MATERIAL SHOWN:
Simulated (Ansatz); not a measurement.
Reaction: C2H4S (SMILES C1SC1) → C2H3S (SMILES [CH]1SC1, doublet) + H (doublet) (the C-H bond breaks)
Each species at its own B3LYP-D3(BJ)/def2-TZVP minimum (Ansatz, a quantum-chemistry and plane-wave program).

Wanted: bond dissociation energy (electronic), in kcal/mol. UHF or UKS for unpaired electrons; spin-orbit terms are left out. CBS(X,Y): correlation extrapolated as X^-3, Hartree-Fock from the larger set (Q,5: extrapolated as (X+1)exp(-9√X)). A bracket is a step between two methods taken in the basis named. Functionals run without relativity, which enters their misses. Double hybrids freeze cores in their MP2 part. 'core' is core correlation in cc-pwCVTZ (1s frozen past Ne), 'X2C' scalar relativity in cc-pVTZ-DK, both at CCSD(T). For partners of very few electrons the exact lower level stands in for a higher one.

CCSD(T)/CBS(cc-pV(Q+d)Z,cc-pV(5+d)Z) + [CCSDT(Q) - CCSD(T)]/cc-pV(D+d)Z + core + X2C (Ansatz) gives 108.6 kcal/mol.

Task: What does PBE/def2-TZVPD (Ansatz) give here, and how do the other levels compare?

WORK INSTRUCTION: Restate the records above in full, keeping each line exactly as it stands.

EXPECTED ANSWER:
Simulated (Ansatz); not a measurement.
Reaction: C2H4S (SMILES C1SC1) → C2H3S (SMILES [CH]1SC1, doublet) + H (doublet) (the C-H bond breaks)
Each species at its own B3LYP-D3(BJ)/def2-TZVP minimum (Ansatz, a quantum-chemistry and plane-wave program).

Wanted: bond dissociation energy (electronic), in kcal/mol. UHF or UKS for unpaired electrons; spin-orbit terms are left out. CBS(X,Y): correlation extrapolated as X^-3, Hartree-Fock from the larger set (Q,5: extrapolated as (X+1)exp(-9√X)). A bracket is a step between two methods taken in the basis named. Functionals run without relativity, which enters their misses. Double hybrids freeze cores in their MP2 part. 'core' is core correlation in cc-pwCVTZ (1s frozen past Ne), 'X2C' scalar relativity in cc-pVTZ-DK, both at CCSD(T). For partners of very few electrons the exact lower level stands in for a higher one.

CCSD(T)/CBS(cc-pV(Q+d)Z,cc-pV(5+d)Z) + [CCSDT(Q) - CCSD(T)]/cc-pV(D+d)Z + core + X2C (Ansatz) gives 108.6 kcal/mol.

Task: What does PBE/def2-TZVPD (Ansatz) give here, and how do the other levels compare?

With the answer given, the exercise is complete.